## ACTIVITY
Output the material exactly, line by line.

* * * * * * * * *

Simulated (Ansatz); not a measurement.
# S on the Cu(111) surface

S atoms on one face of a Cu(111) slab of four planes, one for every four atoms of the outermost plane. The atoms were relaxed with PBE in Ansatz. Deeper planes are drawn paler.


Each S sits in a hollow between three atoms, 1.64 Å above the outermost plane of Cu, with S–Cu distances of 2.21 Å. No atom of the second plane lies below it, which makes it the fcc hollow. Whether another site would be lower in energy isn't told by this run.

* * * * * * * * *

## TASK RESPONSE
Simulated (Ansatz); not a measurement.
# S on the Cu(111) surface

S atoms on one face of a Cu(111) slab of four planes, one for every four atoms of the outermost plane. The atoms were relaxed with PBE in Ansatz. Deeper planes are drawn paler.


Each S sits in a hollow between three atoms, 1.64 Å above the outermost plane of Cu, with S–Cu distances of 2.21 Å. No atom of the second plane lies below it, which makes it the fcc hollow. Whether another site would be lower in energy isn't told by this run.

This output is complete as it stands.